WORK REQUEST: All of the entries are to be returned word for word.

>>>
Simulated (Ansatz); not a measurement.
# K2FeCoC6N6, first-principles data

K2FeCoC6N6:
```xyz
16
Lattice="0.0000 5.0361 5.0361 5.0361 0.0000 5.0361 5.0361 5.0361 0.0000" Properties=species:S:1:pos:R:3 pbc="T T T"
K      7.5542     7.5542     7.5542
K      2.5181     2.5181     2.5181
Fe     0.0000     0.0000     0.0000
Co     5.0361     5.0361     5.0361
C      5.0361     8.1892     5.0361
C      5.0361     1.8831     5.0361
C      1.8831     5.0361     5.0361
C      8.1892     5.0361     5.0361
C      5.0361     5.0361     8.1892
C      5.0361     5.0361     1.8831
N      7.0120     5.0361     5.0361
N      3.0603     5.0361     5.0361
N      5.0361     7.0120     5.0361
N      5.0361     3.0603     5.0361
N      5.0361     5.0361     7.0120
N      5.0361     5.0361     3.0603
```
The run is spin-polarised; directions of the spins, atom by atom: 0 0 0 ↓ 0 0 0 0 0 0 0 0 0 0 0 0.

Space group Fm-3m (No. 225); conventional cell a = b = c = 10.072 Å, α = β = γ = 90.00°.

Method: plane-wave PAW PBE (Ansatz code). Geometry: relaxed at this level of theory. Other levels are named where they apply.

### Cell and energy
<<<

ANSWER SECTION:
Simulated (Ansatz); not a measurement.
# K2FeCoC6N6, first-principles data

K2FeCoC6N6:
```xyz
16
Lattice="0.0000 5.0361 5.0361 5.0361 0.0000 5.0361 5.0361 5.0361 0.0000" Properties=species:S:1:pos:R:3 pbc="T T T"
K      7.5542     7.5542     7.5542
K      2.5181     2.5181     2.5181
Fe     0.0000     0.0000     0.0000
Co     5.0361     5.0361     5.0361
C      5.0361     8.1892     5.0361
C      5.0361     1.8831     5.0361
C      1.8831     5.0361     5.0361
C      8.1892     5.0361     5.0361
C      5.0361     5.0361     8.1892
C      5.0361     5.0361     1.8831
N      7.0120     5.0361     5.0361
N      3.0603     5.0361     5.0361
N      5.0361     7.0120     5.0361
N      5.0361     3.0603     5.0361
N      5.0361     5.0361     7.0120
N      5.0361     5.0361     3.0603
```
The run is spin-polarised; directions of the spins, atom by atom: 0 0 0 ↓ 0 0 0 0 0 0 0 0 0 0 0 0.

Space group Fm-3m (No. 225); conventional cell a = b = c = 10.072 Å, α = β = γ = 90.00°.

Method: plane-wave PAW PBE (Ansatz code). Geometry: relaxed at this level of theory. Other levels are named where they apply.

### Cell and energy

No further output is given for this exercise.